#### WORK ITEM:
Each line starting at the one that contains "Starting moments (μB): Ce 1; others 0." and ending at the one that contains "functional: PBE" must be returned exactly, and the rest of the listing is left out.

#### DATA SECTION:
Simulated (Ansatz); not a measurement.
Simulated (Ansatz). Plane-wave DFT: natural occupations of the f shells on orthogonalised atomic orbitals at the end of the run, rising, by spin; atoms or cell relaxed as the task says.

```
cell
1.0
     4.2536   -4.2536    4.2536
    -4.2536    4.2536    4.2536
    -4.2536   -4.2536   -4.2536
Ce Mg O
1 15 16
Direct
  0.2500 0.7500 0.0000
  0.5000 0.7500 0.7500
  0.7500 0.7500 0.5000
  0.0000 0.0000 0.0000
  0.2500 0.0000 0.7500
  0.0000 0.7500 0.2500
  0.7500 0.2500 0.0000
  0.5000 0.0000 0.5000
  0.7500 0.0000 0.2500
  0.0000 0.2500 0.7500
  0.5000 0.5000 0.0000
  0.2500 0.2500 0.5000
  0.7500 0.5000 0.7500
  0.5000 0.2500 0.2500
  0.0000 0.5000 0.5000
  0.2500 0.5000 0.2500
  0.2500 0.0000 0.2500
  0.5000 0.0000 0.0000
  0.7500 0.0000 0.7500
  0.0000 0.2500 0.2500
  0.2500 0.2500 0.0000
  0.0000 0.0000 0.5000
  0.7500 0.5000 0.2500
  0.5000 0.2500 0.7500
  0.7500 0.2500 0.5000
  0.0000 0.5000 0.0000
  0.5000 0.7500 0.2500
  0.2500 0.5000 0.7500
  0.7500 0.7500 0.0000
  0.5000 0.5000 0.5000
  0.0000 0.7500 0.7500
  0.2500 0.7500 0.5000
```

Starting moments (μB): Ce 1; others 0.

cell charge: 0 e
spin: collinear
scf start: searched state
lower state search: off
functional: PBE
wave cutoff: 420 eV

#### TASK ANSWER:
Starting moments (μB): Ce 1; others 0.

cell charge: 0 e
spin: collinear
scf start: searched state
lower state search: off
functional: PBE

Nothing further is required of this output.